Only those lines running from the start of the listing below through the line that holds "The start was: a" are to be written out, exactly and in full.

» Exercise data
-------------------------
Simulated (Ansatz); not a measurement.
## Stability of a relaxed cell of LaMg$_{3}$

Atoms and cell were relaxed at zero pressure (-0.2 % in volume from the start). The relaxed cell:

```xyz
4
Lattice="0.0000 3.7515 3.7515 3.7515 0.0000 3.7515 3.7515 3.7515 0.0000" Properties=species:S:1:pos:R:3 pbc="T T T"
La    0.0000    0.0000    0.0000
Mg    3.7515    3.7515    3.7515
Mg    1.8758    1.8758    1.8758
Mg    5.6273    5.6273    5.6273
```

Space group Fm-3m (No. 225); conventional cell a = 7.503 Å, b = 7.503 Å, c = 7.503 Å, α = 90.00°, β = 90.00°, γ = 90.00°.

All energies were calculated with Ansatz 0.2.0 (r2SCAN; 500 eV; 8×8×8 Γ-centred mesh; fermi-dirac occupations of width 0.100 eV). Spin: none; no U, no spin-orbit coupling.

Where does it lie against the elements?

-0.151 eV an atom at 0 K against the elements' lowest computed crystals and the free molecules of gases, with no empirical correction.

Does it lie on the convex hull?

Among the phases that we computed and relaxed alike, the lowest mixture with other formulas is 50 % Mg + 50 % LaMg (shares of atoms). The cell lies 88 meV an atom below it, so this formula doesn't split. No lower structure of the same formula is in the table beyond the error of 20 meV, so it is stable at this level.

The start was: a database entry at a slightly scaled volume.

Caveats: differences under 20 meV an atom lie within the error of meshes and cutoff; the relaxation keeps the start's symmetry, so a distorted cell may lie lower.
-------------------------

» Task answer
Simulated (Ansatz); not a measurement.
## Stability of a relaxed cell of LaMg$_{3}$

Atoms and cell were relaxed at zero pressure (-0.2 % in volume from the start). The relaxed cell:

```xyz
4
Lattice="0.0000 3.7515 3.7515 3.7515 0.0000 3.7515 3.7515 3.7515 0.0000" Properties=species:S:1:pos:R:3 pbc="T T T"
La    0.0000    0.0000    0.0000
Mg    3.7515    3.7515    3.7515
Mg    1.8758    1.8758    1.8758
Mg    5.6273    5.6273    5.6273
```

Space group Fm-3m (No. 225); conventional cell a = 7.503 Å, b = 7.503 Å, c = 7.503 Å, α = 90.00°, β = 90.00°, γ = 90.00°.

All energies were calculated with Ansatz 0.2.0 (r2SCAN; 500 eV; 8×8×8 Γ-centred mesh; fermi-dirac occupations of width 0.100 eV). Spin: none; no U, no spin-orbit coupling.

Where does it lie against the elements?

-0.151 eV an atom at 0 K against the elements' lowest computed crystals and the free molecules of gases, with no empirical correction.

Does it lie on the convex hull?

Among the phases that we computed and relaxed alike, the lowest mixture with other formulas is 50 % Mg + 50 % LaMg (shares of atoms). The cell lies 88 meV an atom below it, so this formula doesn't split. No lower structure of the same formula is in the table beyond the error of 20 meV, so it is stable at this level.

The start was: a database entry at a slightly scaled volume.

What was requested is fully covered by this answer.